▶ [Work item]: Beginning with the first line of the data below, reproduce every line unchanged, ending with the line that holds "# AlZn2Ga3O8: single point with PBEsol".

▶ [Supplied entries]:
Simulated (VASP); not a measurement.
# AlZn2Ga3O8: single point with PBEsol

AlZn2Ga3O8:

▶ [Answer space]:
Simulated (VASP); not a measurement.
# AlZn2Ga3O8: single point with PBEsol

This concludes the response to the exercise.